▶ Recorded information
+-------+

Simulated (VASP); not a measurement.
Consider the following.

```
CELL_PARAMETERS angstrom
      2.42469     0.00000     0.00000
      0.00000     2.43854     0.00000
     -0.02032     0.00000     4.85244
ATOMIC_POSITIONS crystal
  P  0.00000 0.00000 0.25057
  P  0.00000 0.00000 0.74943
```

+-------+

▶ Requirement
The expected output is the complete listing, word for word.

▶ Response box
Simulated (VASP); not a measurement.
Consider the following.

```
CELL_PARAMETERS angstrom
      2.42469     0.00000     0.00000
      0.00000     2.43854     0.00000
     -0.02032     0.00000     4.85244
ATOMIC_POSITIONS crystal
  P  0.00000 0.00000 0.25057
  P  0.00000 0.00000 0.74943
```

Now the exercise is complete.